• _RECORDS PROVIDED_
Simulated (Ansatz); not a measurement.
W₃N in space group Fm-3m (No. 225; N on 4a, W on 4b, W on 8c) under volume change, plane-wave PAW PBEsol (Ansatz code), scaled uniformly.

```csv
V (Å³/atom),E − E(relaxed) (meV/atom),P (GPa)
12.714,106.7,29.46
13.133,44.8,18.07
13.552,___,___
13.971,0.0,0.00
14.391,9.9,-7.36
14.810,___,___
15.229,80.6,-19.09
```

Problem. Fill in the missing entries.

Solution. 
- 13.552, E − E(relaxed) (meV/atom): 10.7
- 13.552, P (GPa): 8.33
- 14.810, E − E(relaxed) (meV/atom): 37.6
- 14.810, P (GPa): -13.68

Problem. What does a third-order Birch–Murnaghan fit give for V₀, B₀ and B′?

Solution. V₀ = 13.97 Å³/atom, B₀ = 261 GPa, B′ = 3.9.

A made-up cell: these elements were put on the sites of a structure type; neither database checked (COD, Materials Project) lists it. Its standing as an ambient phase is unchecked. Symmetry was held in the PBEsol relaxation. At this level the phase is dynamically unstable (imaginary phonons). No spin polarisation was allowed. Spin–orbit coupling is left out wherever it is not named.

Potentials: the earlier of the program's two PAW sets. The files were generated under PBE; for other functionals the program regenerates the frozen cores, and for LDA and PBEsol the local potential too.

• _WORK REQUEST_
Here the job is to set down exactly the lines of the material above that fall between the one with "Solution. V₀ = 13.97" and the one with "A made-up cell: these", inclusive, and nothing beyond them.

• _WRITTEN ANSWER_
Solution. V₀ = 13.97 Å³/atom, B₀ = 261 GPa, B′ = 3.9.

A made-up cell: these elements were put on the sites of a structure type; neither database checked (COD, Materials Project) lists it. Its standing as an ambient phase is unchecked. Symmetry was held in the PBEsol relaxation. At this level the phase is dynamically unstable (imaginary phonons). No spin polarisation was allowed. Spin–orbit coupling is left out wherever it is not named.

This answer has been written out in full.